**Activity**
Output each line of the data word for word, from the first through the line that holds "Ansatz's warnings: stress", and leave off whatever follows.

++++ Provided records
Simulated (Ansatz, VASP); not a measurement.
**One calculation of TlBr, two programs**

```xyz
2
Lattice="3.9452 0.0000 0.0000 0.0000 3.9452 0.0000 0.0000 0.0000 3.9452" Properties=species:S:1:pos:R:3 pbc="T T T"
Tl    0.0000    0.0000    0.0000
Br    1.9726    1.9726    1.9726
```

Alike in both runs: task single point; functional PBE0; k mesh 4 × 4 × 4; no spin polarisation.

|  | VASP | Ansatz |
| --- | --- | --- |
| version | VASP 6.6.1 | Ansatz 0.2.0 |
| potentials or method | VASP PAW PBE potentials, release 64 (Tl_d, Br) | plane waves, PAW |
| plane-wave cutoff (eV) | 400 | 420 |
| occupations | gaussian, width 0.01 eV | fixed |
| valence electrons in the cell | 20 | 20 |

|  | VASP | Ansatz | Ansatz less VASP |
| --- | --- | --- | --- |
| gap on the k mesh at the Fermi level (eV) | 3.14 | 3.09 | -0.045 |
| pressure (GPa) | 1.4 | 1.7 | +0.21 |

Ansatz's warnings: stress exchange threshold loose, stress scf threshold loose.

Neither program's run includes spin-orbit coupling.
++++++++

**Response box**
Simulated (Ansatz, VASP); not a measurement.
**One calculation of TlBr, two programs**

```xyz
2
Lattice="3.9452 0.0000 0.0000 0.0000 3.9452 0.0000 0.0000 0.0000 3.9452" Properties=species:S:1:pos:R:3 pbc="T T T"
Tl    0.0000    0.0000    0.0000
Br    1.9726    1.9726    1.9726
```

Alike in both runs: task single point; functional PBE0; k mesh 4 × 4 × 4; no spin polarisation.

|  | VASP | Ansatz |
| --- | --- | --- |
| version | VASP 6.6.1 | Ansatz 0.2.0 |
| potentials or method | VASP PAW PBE potentials, release 64 (Tl_d, Br) | plane waves, PAW |
| plane-wave cutoff (eV) | 400 | 420 |
| occupations | gaussian, width 0.01 eV | fixed |
| valence electrons in the cell | 20 | 20 |

|  | VASP | Ansatz | Ansatz less VASP |
| --- | --- | --- | --- |
| gap on the k mesh at the Fermi level (eV) | 3.14 | 3.09 | -0.045 |
| pressure (GPa) | 1.4 | 1.7 | +0.21 |

Ansatz's warnings: stress exchange threshold loose, stress scf threshold loose.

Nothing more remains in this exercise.